Requirement
Transcribe only the lines between the first line of the records and the line containing "mode at Γ |", inclusive, exactly as written.

======== Extracted information
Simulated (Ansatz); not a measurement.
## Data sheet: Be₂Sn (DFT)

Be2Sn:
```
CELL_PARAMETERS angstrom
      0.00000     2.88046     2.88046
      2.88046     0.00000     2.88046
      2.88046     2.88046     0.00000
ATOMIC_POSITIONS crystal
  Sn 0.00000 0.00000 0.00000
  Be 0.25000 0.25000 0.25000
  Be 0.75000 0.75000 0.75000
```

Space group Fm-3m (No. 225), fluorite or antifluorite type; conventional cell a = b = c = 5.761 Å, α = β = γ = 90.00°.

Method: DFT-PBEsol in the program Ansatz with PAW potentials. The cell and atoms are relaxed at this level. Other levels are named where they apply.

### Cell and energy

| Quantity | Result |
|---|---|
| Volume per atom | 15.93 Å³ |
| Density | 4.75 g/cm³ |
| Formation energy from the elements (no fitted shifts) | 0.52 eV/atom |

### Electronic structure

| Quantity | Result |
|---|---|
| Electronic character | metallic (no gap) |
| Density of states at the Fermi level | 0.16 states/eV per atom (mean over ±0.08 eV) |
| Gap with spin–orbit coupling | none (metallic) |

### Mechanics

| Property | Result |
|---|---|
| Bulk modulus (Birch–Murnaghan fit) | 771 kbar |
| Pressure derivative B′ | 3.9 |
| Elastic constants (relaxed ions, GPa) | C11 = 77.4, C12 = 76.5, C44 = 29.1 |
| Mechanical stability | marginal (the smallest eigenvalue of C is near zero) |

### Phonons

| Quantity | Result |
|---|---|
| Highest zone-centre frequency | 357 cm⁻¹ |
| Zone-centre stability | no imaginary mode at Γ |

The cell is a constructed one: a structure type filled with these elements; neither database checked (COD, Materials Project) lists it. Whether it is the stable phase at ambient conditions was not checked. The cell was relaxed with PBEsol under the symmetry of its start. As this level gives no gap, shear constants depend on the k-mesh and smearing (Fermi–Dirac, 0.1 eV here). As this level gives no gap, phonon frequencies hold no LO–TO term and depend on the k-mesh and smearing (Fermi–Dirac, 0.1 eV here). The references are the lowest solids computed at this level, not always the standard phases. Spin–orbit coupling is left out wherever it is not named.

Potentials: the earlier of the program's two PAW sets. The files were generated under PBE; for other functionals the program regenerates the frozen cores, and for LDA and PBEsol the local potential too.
================

Exercise solution
Simulated (Ansatz); not a measurement.
## Data sheet: Be₂Sn (DFT)

Be2Sn:
```
CELL_PARAMETERS angstrom
      0.00000     2.88046     2.88046
      2.88046     0.00000     2.88046
      2.88046     2.88046     0.00000
ATOMIC_POSITIONS crystal
  Sn 0.00000 0.00000 0.00000
  Be 0.25000 0.25000 0.25000
  Be 0.75000 0.75000 0.75000
```

Space group Fm-3m (No. 225), fluorite or antifluorite type; conventional cell a = b = c = 5.761 Å, α = β = γ = 90.00°.

Method: DFT-PBEsol in the program Ansatz with PAW potentials. The cell and atoms are relaxed at this level. Other levels are named where they apply.

### Cell and energy

| Quantity | Result |
|---|---|
| Volume per atom | 15.93 Å³ |
| Density | 4.75 g/cm³ |
| Formation energy from the elements (no fitted shifts) | 0.52 eV/atom |

### Electronic structure

| Quantity | Result |
|---|---|
| Electronic character | metallic (no gap) |
| Density of states at the Fermi level | 0.16 states/eV per atom (mean over ±0.08 eV) |
| Gap with spin–orbit coupling | none (metallic) |

### Mechanics

| Property | Result |
|---|---|
| Bulk modulus (Birch–Murnaghan fit) | 771 kbar |
| Pressure derivative B′ | 3.9 |
| Elastic constants (relaxed ions, GPa) | C11 = 77.4, C12 = 76.5, C44 = 29.1 |
| Mechanical stability | marginal (the smallest eigenvalue of C is near zero) |

### Phonons

| Quantity | Result |
|---|---|
| Highest zone-centre frequency | 357 cm⁻¹ |
| Zone-centre stability | no imaginary mode at Γ |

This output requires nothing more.